_DATASET RECORDS_
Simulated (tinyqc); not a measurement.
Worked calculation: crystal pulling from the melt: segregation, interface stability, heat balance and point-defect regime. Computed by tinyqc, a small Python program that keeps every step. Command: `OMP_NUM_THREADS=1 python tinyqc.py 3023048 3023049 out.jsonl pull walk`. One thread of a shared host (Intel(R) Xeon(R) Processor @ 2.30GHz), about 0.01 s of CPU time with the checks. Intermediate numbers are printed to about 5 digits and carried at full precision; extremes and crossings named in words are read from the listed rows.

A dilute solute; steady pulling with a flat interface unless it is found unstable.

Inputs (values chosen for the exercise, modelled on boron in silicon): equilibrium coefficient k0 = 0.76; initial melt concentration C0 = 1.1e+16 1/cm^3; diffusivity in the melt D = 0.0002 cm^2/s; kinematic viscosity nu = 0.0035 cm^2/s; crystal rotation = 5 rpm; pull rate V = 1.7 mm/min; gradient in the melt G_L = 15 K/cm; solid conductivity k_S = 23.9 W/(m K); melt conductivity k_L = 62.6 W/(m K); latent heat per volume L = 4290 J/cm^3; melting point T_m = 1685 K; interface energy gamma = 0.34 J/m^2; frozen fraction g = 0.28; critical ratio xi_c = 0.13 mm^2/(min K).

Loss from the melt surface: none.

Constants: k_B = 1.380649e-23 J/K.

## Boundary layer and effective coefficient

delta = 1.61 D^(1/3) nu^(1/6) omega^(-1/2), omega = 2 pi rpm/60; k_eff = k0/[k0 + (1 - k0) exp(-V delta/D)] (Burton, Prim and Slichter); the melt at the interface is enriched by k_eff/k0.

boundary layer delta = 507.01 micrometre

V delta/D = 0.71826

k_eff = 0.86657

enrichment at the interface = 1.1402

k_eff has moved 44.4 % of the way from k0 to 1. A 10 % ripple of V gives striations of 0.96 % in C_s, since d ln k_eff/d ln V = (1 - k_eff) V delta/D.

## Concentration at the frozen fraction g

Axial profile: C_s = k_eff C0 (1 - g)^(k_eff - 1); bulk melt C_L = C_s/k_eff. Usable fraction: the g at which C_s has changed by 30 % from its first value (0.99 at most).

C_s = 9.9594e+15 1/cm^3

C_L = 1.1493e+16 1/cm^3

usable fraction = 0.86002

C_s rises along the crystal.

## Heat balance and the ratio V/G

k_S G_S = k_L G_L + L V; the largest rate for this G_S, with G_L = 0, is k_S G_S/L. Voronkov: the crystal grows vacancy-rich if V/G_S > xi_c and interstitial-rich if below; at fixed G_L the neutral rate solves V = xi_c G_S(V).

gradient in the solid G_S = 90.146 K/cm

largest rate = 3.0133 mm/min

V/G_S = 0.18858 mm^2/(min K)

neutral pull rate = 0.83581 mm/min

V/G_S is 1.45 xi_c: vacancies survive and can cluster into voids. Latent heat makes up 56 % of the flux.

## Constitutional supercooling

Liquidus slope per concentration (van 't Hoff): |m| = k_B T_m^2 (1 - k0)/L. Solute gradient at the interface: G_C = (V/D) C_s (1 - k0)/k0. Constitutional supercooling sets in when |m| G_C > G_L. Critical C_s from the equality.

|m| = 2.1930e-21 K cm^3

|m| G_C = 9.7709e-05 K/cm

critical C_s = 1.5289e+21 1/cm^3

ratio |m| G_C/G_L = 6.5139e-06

_WORK ITEM_
Reprint the data above from the opening line to the line holding "A dilute solute;", inclusive, and nothing else.

_WRITTEN RESPONSE_
Simulated (tinyqc); not a measurement.
Worked calculation: crystal pulling from the melt: segregation, interface stability, heat balance and point-defect regime. Computed by tinyqc, a small Python program that keeps every step. Command: `OMP_NUM_THREADS=1 python tinyqc.py 3023048 3023049 out.jsonl pull walk`. One thread of a shared host (Intel(R) Xeon(R) Processor @ 2.30GHz), about 0.01 s of CPU time with the checks. Intermediate numbers are printed to about 5 digits and carried at full precision; extremes and crossings named in words are read from the listed rows.

A dilute solute; steady pulling with a flat interface unless it is found unstable.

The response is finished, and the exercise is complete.